* [Assignment]: Repeat the records below exactly, line for line.

* [Extracted material]:
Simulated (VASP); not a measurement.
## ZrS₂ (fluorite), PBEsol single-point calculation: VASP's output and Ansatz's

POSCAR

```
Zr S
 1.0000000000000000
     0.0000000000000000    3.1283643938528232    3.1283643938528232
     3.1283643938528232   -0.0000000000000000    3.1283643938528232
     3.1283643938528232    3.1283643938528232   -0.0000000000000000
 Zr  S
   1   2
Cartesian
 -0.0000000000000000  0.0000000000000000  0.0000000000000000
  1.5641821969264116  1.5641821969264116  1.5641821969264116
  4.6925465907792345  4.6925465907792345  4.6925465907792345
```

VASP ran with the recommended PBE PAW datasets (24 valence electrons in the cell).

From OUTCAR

* [Written response]:
Simulated (VASP); not a measurement.
## ZrS₂ (fluorite), PBEsol single-point calculation: VASP's output and Ansatz's

POSCAR

```
Zr S
 1.0000000000000000
     0.0000000000000000    3.1283643938528232    3.1283643938528232
     3.1283643938528232   -0.0000000000000000    3.1283643938528232
     3.1283643938528232    3.1283643938528232   -0.0000000000000000
 Zr  S
   1   2
Cartesian
 -0.0000000000000000  0.0000000000000000  0.0000000000000000
  1.5641821969264116  1.5641821969264116  1.5641821969264116
  4.6925465907792345  4.6925465907792345  4.6925465907792345
```

VASP ran with the recommended PBE PAW datasets (24 valence electrons in the cell).

From OUTCAR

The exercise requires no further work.